### Requirement
A verbatim reproduction of the lines below, from the line containing "- Free energy: -1093.6929" through the line containing "Atom | Electrons |", both ends included, is the whole required output.

### Data under study
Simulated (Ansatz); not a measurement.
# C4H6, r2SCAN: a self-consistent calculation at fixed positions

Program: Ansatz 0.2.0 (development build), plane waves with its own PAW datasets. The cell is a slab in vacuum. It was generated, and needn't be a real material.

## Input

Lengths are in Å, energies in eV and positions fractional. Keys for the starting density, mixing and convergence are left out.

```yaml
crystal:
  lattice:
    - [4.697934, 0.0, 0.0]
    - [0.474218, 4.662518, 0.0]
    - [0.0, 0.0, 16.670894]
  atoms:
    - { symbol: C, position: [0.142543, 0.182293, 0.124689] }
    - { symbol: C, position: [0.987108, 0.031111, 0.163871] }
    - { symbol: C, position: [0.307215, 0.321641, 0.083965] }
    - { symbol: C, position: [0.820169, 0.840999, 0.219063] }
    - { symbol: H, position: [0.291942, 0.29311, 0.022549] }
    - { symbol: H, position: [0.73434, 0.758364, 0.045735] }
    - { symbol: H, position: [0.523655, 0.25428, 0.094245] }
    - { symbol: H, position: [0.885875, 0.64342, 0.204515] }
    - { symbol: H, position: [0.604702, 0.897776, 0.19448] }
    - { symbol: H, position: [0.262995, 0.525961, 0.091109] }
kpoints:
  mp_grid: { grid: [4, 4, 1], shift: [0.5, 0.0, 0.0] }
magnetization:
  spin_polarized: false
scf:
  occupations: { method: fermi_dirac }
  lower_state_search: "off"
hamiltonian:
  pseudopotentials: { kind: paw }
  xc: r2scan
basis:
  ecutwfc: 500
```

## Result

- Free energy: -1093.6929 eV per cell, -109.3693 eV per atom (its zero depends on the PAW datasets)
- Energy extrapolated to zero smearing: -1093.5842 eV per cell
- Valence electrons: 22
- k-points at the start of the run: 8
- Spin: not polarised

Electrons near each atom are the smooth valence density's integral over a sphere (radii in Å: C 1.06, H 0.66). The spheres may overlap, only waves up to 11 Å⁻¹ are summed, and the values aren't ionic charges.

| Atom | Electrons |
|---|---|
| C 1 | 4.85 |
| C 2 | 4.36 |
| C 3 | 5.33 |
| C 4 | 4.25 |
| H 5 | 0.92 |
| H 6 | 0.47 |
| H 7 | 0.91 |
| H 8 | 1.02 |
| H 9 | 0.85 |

### Response box
- Free energy: -1093.6929 eV per cell, -109.3693 eV per atom (its zero depends on the PAW datasets)
- Energy extrapolated to zero smearing: -1093.5842 eV per cell
- Valence electrons: 22
- k-points at the start of the run: 8
- Spin: not polarised

Electrons near each atom are the smooth valence density's integral over a sphere (radii in Å: C 1.06, H 0.66). The spheres may overlap, only waves up to 11 Å⁻¹ are summed, and the values aren't ionic charges.

| Atom | Electrons |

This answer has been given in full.